WORK ITEM:
Look through the data below for the line with "States/eV per cell", and transcribe it exactly together with each line after it up to and including the line with "0.28 | 0.01 |". Give nothing else.

DATA EXCERPTS:
◆ ◆ ◆ ◆

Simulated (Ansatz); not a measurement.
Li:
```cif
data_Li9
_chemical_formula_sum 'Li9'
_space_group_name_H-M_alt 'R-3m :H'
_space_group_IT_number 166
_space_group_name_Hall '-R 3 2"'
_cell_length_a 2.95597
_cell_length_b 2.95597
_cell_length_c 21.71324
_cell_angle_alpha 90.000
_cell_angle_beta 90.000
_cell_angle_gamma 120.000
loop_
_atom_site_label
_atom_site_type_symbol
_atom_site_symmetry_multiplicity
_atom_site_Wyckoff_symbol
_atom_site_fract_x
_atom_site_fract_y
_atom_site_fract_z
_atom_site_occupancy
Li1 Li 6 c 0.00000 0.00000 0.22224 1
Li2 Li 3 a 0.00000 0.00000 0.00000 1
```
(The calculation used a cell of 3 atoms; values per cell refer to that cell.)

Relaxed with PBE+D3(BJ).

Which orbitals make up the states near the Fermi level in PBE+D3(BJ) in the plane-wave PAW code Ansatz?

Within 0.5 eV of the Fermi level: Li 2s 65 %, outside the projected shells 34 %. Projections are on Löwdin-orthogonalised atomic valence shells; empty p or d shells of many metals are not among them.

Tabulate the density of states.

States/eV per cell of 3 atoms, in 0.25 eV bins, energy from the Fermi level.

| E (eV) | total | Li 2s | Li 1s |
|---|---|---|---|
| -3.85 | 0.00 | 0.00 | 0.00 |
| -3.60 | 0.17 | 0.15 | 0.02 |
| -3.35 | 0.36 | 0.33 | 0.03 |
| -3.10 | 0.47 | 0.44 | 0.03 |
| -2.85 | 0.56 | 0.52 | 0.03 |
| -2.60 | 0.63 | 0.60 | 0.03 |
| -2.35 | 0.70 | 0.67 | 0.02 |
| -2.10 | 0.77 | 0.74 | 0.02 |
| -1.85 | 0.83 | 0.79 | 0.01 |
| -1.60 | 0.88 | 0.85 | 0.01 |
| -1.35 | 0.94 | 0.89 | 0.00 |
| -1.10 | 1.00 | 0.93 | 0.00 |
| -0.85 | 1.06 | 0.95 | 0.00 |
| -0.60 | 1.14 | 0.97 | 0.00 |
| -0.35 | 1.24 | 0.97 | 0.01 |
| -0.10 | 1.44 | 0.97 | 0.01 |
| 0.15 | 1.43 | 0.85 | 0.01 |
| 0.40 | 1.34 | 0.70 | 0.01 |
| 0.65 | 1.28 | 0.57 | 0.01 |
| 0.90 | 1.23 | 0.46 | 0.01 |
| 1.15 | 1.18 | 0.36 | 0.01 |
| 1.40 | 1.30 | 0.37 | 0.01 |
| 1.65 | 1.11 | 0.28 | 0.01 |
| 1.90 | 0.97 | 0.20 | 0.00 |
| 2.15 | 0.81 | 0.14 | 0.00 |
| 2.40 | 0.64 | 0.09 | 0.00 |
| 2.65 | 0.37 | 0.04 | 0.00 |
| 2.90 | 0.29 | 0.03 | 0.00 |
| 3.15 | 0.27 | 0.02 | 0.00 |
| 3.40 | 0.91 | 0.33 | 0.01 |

◆ ◆ ◆ ◆

PROBLEM SOLUTION:
States/eV per cell of 3 atoms, in 0.25 eV bins, energy from the Fermi level.

| E (eV) | total | Li 2s | Li 1s |
|---|---|---|---|
| -3.85 | 0.00 | 0.00 | 0.00 |
| -3.60 | 0.17 | 0.15 | 0.02 |
| -3.35 | 0.36 | 0.33 | 0.03 |
| -3.10 | 0.47 | 0.44 | 0.03 |
| -2.85 | 0.56 | 0.52 | 0.03 |
| -2.60 | 0.63 | 0.60 | 0.03 |
| -2.35 | 0.70 | 0.67 | 0.02 |
| -2.10 | 0.77 | 0.74 | 0.02 |
| -1.85 | 0.83 | 0.79 | 0.01 |
| -1.60 | 0.88 | 0.85 | 0.01 |
| -1.35 | 0.94 | 0.89 | 0.00 |
| -1.10 | 1.00 | 0.93 | 0.00 |
| -0.85 | 1.06 | 0.95 | 0.00 |
| -0.60 | 1.14 | 0.97 | 0.00 |
| -0.35 | 1.24 | 0.97 | 0.01 |
| -0.10 | 1.44 | 0.97 | 0.01 |
| 0.15 | 1.43 | 0.85 | 0.01 |
| 0.40 | 1.34 | 0.70 | 0.01 |
| 0.65 | 1.28 | 0.57 | 0.01 |
| 0.90 | 1.23 | 0.46 | 0.01 |
| 1.15 | 1.18 | 0.36 | 0.01 |
| 1.40 | 1.30 | 0.37 | 0.01 |
| 1.65 | 1.11 | 0.28 | 0.01 |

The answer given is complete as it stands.